Please restate, word for word, the lines below that begin at the one with "- method: DFT" and end at the one with "The structure derives". Leave out all other lines.

--- START ---

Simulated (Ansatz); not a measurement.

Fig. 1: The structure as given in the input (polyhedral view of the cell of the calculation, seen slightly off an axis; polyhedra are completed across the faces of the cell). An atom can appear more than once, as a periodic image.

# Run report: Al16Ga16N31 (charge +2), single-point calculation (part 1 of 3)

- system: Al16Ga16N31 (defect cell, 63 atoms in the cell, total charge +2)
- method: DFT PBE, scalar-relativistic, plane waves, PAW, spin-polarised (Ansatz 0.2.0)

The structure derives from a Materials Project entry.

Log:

--- END ---

Answer section:
- method: DFT PBE, scalar-relativistic, plane waves, PAW, spin-polarised (Ansatz 0.2.0)

The structure derives from a Materials Project entry.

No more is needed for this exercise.